Work item:
From the first line of the entries below to the line with "C) YbAs, rock salt", give each line again exactly.

Supplied records:
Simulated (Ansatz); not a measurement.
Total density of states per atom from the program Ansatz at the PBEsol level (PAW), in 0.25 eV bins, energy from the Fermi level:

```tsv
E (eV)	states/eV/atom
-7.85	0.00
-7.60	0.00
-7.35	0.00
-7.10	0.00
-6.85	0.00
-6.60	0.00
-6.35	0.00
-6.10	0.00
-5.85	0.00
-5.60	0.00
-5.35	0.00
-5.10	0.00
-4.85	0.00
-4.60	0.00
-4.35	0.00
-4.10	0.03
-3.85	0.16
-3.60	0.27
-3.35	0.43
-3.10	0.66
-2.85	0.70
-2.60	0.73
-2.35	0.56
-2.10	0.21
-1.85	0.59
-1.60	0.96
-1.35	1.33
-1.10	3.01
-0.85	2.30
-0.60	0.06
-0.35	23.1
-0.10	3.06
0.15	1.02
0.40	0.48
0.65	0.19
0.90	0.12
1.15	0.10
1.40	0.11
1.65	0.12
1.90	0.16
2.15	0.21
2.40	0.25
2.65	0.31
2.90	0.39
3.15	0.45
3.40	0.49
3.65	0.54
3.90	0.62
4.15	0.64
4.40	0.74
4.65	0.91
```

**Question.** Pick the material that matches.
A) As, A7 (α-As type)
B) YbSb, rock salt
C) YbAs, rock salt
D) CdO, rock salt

Written reply:
Simulated (Ansatz); not a measurement.
Total density of states per atom from the program Ansatz at the PBEsol level (PAW), in 0.25 eV bins, energy from the Fermi level:

```tsv
E (eV)	states/eV/atom
-7.85	0.00
-7.60	0.00
-7.35	0.00
-7.10	0.00
-6.85	0.00
-6.60	0.00
-6.35	0.00
-6.10	0.00
-5.85	0.00
-5.60	0.00
-5.35	0.00
-5.10	0.00
-4.85	0.00
-4.60	0.00
-4.35	0.00
-4.10	0.03
-3.85	0.16
-3.60	0.27
-3.35	0.43
-3.10	0.66
-2.85	0.70
-2.60	0.73
-2.35	0.56
-2.10	0.21
-1.85	0.59
-1.60	0.96
-1.35	1.33
-1.10	3.01
-0.85	2.30
-0.60	0.06
-0.35	23.1
-0.10	3.06
0.15	1.02
0.40	0.48
0.65	0.19
0.90	0.12
1.15	0.10
1.40	0.11
1.65	0.12
1.90	0.16
2.15	0.21
2.40	0.25
2.65	0.31
2.90	0.39
3.15	0.45
3.40	0.49
3.65	0.54
3.90	0.62
4.15	0.64
4.40	0.74
4.65	0.91
```

**Question.** Pick the material that matches.
A) As, A7 (α-As type)
B) YbSb, rock salt
C) YbAs, rock salt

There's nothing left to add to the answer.